_Data provided_
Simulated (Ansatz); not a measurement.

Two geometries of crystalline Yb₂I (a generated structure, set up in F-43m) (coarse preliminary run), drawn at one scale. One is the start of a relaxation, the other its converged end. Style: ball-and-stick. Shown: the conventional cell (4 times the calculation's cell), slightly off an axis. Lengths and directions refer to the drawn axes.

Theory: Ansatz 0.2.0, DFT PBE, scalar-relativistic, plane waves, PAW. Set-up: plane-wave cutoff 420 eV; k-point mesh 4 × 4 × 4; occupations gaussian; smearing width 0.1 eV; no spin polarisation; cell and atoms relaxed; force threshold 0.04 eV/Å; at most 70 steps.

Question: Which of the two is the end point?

_Assigned task_
Each entry in the listing is to be copied exactly.

_Answer space_
Simulated (Ansatz); not a measurement.

Two geometries of crystalline Yb₂I (a generated structure, set up in F-43m) (coarse preliminary run), drawn at one scale. One is the start of a relaxation, the other its converged end. Style: ball-and-stick. Shown: the conventional cell (4 times the calculation's cell), slightly off an axis. Lengths and directions refer to the drawn axes.

Theory: Ansatz 0.2.0, DFT PBE, scalar-relativistic, plane waves, PAW. Set-up: plane-wave cutoff 420 eV; k-point mesh 4 × 4 × 4; occupations gaussian; smearing width 0.1 eV; no spin polarisation; cell and atoms relaxed; force threshold 0.04 eV/Å; at most 70 steps.

Question: Which of the two is the end point?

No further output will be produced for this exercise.